LISTED ENTRIES -
_ _ _ _

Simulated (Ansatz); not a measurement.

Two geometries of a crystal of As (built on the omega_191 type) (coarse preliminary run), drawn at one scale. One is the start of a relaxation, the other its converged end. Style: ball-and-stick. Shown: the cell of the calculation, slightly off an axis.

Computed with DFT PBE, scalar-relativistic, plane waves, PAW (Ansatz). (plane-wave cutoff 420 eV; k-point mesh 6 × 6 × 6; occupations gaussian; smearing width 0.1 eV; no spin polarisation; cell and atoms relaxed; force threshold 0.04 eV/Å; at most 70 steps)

_ _ _ _

WORK REQUEST - Please restate the data word for word, every record included.

TASK ANSWER -
Simulated (Ansatz); not a measurement.

Two geometries of a crystal of As (built on the omega_191 type) (coarse preliminary run), drawn at one scale. One is the start of a relaxation, the other its converged end. Style: ball-and-stick. Shown: the cell of the calculation, slightly off an axis.

Computed with DFT PBE, scalar-relativistic, plane waves, PAW (Ansatz). (plane-wave cutoff 420 eV; k-point mesh 6 × 6 × 6; occupations gaussian; smearing width 0.1 eV; no spin polarisation; cell and atoms relaxed; force threshold 0.04 eV/Å; at most 70 steps)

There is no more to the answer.